== Assigned task ==
From the first line of the data below, copy each line up to the one containing "The structure was", and include that line too.

== Excerpted records ==
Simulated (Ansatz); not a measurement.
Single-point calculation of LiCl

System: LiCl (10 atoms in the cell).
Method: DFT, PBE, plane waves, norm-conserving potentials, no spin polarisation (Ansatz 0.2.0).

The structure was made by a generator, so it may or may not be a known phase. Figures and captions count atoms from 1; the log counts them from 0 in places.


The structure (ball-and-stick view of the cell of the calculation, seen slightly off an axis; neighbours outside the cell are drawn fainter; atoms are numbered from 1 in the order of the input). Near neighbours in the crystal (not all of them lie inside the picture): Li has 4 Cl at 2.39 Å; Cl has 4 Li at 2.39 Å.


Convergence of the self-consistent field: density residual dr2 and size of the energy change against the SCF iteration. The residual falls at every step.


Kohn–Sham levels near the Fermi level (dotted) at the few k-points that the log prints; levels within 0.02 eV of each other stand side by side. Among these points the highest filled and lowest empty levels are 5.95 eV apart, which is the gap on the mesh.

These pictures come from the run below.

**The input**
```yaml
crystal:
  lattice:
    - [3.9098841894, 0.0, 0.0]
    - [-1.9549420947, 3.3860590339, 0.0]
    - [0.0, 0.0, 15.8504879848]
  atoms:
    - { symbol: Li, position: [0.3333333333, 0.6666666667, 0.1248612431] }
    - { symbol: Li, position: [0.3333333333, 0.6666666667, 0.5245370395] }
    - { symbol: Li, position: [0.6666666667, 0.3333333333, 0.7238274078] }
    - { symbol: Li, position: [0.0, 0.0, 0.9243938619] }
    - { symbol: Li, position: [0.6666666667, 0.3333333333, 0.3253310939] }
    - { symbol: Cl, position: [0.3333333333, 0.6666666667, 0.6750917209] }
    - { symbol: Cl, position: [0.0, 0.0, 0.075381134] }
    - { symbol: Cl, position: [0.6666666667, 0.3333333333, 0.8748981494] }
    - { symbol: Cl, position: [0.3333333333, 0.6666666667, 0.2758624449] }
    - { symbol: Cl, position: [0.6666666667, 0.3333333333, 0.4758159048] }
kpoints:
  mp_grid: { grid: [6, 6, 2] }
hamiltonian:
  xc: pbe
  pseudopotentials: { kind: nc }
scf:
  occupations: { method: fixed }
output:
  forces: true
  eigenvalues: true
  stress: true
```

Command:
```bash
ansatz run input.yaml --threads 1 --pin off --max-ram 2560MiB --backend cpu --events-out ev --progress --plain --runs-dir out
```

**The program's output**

== Exercise solution ==
Simulated (Ansatz); not a measurement.
Single-point calculation of LiCl

System: LiCl (10 atoms in the cell).
Method: DFT, PBE, plane waves, norm-conserving potentials, no spin polarisation (Ansatz 0.2.0).

The structure was made by a generator, so it may or may not be a known phase. Figures and captions count atoms from 1; the log counts them from 0 in places.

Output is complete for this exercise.